--------------------------------
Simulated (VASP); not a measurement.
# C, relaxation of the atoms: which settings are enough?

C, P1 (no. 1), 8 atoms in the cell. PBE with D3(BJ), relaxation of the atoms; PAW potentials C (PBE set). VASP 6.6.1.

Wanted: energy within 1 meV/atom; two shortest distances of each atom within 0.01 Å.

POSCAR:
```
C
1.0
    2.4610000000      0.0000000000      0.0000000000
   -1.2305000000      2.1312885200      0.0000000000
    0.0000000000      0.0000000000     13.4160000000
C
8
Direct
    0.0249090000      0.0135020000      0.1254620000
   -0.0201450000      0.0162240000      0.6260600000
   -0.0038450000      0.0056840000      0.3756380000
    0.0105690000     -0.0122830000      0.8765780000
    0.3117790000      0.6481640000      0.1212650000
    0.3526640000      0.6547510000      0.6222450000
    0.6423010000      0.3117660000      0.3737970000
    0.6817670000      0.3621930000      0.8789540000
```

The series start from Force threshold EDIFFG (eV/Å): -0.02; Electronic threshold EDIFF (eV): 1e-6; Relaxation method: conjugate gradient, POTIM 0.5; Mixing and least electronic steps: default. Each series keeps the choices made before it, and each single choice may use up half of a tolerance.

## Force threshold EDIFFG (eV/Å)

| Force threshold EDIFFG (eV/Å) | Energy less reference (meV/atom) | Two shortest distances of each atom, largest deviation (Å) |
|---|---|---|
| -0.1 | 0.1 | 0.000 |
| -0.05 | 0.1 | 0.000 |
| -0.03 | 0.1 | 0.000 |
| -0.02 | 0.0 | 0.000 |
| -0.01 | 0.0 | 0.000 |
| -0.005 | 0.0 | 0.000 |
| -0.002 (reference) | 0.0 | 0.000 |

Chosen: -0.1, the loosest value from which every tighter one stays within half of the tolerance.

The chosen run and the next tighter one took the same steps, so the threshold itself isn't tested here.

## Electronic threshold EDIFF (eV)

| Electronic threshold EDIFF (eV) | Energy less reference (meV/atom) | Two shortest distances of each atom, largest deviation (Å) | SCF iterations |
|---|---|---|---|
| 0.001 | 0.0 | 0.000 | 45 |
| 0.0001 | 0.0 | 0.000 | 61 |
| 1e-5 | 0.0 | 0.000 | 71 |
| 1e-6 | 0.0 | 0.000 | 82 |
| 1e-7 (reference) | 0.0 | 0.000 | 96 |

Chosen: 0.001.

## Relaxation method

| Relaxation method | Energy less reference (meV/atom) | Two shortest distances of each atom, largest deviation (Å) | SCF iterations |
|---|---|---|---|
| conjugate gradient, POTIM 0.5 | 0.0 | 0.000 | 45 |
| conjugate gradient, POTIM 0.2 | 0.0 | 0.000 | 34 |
--------------------------------

ACTIVITY:
Quote exactly the first line of the entries and every line after it, stopping with the line that contains "## Force threshold EDIFFG (eV/Å)".

TASK RESPONSE:
Simulated (VASP); not a measurement.
# C, relaxation of the atoms: which settings are enough?

C, P1 (no. 1), 8 atoms in the cell. PBE with D3(BJ), relaxation of the atoms; PAW potentials C (PBE set). VASP 6.6.1.

Wanted: energy within 1 meV/atom; two shortest distances of each atom within 0.01 Å.

POSCAR:
```
C
1.0
    2.4610000000      0.0000000000      0.0000000000
   -1.2305000000      2.1312885200      0.0000000000
    0.0000000000      0.0000000000     13.4160000000
C
8
Direct
    0.0249090000      0.0135020000      0.1254620000
   -0.0201450000      0.0162240000      0.6260600000
   -0.0038450000      0.0056840000      0.3756380000
    0.0105690000     -0.0122830000      0.8765780000
    0.3117790000      0.6481640000      0.1212650000
    0.3526640000      0.6547510000      0.6222450000
    0.6423010000      0.3117660000      0.3737970000
    0.6817670000      0.3621930000      0.8789540000
```

The series start from Force threshold EDIFFG (eV/Å): -0.02; Electronic threshold EDIFF (eV): 1e-6; Relaxation method: conjugate gradient, POTIM 0.5; Mixing and least electronic steps: default. Each series keeps the choices made before it, and each single choice may use up half of a tolerance.

## Force threshold EDIFFG (eV/Å)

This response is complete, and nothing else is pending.